DATA UNDER STUDY ::

☆ ☆ ☆ ☆ ☆ ☆ ☆

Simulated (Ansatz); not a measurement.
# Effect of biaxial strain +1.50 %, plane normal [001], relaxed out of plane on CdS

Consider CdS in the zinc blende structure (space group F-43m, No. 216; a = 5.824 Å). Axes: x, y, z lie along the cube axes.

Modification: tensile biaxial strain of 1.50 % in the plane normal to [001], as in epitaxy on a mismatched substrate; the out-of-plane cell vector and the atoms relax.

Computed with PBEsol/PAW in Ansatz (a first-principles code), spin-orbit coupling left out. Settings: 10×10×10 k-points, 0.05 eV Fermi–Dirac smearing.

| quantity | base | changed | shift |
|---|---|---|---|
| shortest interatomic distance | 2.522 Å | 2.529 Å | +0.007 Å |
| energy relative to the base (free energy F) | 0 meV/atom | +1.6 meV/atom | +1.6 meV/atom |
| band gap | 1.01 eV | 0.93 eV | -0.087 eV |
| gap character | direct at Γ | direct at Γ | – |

☆ ☆ ☆ ☆ ☆ ☆ ☆

BRIEF ::
Output the material in full, exactly as it appears.

REPLY ::
Simulated (Ansatz); not a measurement.
# Effect of biaxial strain +1.50 %, plane normal [001], relaxed out of plane on CdS

Consider CdS in the zinc blende structure (space group F-43m, No. 216; a = 5.824 Å). Axes: x, y, z lie along the cube axes.

Modification: tensile biaxial strain of 1.50 % in the plane normal to [001], as in epitaxy on a mismatched substrate; the out-of-plane cell vector and the atoms relax.

Computed with PBEsol/PAW in Ansatz (a first-principles code), spin-orbit coupling left out. Settings: 10×10×10 k-points, 0.05 eV Fermi–Dirac smearing.

| quantity | base | changed | shift |
|---|---|---|---|
| shortest interatomic distance | 2.522 Å | 2.529 Å | +0.007 Å |
| energy relative to the base (free energy F) | 0 meV/atom | +1.6 meV/atom | +1.6 meV/atom |
| band gap | 1.01 eV | 0.93 eV | -0.087 eV |
| gap character | direct at Γ | direct at Γ | – |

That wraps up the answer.